(DATA PROVIDED):
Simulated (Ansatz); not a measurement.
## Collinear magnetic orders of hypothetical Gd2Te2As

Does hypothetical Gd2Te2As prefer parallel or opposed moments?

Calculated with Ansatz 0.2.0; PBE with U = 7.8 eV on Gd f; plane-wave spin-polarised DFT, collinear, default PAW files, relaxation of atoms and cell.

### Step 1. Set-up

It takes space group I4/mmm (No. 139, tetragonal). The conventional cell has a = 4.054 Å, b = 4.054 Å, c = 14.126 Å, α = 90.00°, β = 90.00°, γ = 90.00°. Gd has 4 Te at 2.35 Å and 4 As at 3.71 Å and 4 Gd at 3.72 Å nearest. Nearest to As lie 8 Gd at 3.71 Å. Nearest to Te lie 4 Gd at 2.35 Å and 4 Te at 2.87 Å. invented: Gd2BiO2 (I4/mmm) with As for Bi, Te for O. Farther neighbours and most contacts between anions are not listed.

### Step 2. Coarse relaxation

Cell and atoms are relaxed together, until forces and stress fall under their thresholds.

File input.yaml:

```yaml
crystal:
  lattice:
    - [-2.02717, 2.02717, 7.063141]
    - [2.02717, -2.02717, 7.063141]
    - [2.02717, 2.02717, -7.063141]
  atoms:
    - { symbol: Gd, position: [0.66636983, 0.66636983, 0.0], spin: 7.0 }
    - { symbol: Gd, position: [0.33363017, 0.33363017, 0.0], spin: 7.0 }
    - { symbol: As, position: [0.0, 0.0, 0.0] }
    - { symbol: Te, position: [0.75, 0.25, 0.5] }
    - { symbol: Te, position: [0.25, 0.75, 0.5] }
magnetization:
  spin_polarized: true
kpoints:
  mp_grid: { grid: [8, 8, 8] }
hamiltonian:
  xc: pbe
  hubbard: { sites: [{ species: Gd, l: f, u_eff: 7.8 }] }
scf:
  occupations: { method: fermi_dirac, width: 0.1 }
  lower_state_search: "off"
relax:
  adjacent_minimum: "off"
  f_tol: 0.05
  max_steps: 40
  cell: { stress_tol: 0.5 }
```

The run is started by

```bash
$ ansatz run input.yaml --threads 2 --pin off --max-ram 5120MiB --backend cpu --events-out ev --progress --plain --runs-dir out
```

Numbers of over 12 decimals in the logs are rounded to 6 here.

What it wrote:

(ASSIGNED TASK): Once you find the line with "Calculated with Ansatz" above, print it and every line after it up to and including the line with "### Step 1. Set-up", exactly as written and nothing else.

(RESPONSE):
Calculated with Ansatz 0.2.0; PBE with U = 7.8 eV on Gd f; plane-wave spin-polarised DFT, collinear, default PAW files, relaxation of atoms and cell.

### Step 1. Set-up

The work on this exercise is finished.